Data listing =>
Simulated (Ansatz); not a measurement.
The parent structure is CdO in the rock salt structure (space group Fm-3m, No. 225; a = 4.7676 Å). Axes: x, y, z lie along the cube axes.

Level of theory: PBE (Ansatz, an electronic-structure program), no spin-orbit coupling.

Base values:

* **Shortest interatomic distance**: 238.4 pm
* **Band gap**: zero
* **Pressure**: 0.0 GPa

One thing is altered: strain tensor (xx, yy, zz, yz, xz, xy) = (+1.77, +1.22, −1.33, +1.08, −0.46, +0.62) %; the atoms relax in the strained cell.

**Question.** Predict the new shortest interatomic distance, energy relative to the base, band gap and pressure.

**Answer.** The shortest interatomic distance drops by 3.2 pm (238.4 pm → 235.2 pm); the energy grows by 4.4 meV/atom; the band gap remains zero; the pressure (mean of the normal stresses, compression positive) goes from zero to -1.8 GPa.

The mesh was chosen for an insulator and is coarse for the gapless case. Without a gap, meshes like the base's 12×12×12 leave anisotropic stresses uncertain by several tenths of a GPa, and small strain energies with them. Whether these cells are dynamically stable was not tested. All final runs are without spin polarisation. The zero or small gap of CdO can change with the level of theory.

Assigned task => Faithfully transcribe the whole of the data.

Response box =>
Simulated (Ansatz); not a measurement.
The parent structure is CdO in the rock salt structure (space group Fm-3m, No. 225; a = 4.7676 Å). Axes: x, y, z lie along the cube axes.

Level of theory: PBE (Ansatz, an electronic-structure program), no spin-orbit coupling.

Base values:

* **Shortest interatomic distance**: 238.4 pm
* **Band gap**: zero
* **Pressure**: 0.0 GPa

One thing is altered: strain tensor (xx, yy, zz, yz, xz, xy) = (+1.77, +1.22, −1.33, +1.08, −0.46, +0.62) %; the atoms relax in the strained cell.

**Question.** Predict the new shortest interatomic distance, energy relative to the base, band gap and pressure.

**Answer.** The shortest interatomic distance drops by 3.2 pm (238.4 pm → 235.2 pm); the energy grows by 4.4 meV/atom; the band gap remains zero; the pressure (mean of the normal stresses, compression positive) goes from zero to -1.8 GPa.

The mesh was chosen for an insulator and is coarse for the gapless case. Without a gap, meshes like the base's 12×12×12 leave anisotropic stresses uncertain by several tenths of a GPa, and small strain energies with them. Whether these cells are dynamically stable was not tested. All final runs are without spin polarisation. The zero or small gap of CdO can change with the level of theory.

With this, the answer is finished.